◆ Exercise ◆
Quote the entries below from the line with "Computed with DFT" through the line with "What did the", both ends included, and only those lines.

◆ Excerpted records ◆
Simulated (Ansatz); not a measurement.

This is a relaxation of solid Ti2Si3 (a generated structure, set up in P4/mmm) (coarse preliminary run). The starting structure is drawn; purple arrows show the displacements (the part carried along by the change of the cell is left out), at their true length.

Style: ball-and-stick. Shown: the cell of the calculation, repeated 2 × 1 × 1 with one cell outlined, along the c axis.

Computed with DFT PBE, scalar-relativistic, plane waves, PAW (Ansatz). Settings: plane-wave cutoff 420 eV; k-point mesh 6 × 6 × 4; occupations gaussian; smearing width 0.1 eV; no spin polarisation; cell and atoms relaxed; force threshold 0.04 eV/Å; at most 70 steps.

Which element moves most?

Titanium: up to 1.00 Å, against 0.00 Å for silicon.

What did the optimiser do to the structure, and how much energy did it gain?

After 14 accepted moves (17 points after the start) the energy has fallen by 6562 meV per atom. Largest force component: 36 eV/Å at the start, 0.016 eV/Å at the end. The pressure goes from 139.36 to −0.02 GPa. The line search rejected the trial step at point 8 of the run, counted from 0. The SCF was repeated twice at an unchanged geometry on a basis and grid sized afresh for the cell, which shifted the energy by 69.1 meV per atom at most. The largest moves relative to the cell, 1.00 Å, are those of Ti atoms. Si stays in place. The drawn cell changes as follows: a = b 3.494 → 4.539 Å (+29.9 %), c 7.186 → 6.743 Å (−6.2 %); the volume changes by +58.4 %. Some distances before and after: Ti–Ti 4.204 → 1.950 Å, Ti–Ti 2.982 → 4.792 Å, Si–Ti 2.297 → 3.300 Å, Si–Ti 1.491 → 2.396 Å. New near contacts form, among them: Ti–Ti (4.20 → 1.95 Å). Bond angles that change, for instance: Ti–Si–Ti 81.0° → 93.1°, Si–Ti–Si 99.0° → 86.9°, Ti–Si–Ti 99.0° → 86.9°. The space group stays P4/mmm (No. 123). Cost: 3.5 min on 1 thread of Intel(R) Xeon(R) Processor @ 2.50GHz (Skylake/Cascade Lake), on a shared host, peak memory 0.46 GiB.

◆ Reply ◆
Computed with DFT PBE, scalar-relativistic, plane waves, PAW (Ansatz). Settings: plane-wave cutoff 420 eV; k-point mesh 6 × 6 × 4; occupations gaussian; smearing width 0.1 eV; no spin polarisation; cell and atoms relaxed; force threshold 0.04 eV/Å; at most 70 steps.

Which element moves most?

Titanium: up to 1.00 Å, against 0.00 Å for silicon.

What did the optimiser do to the structure, and how much energy did it gain?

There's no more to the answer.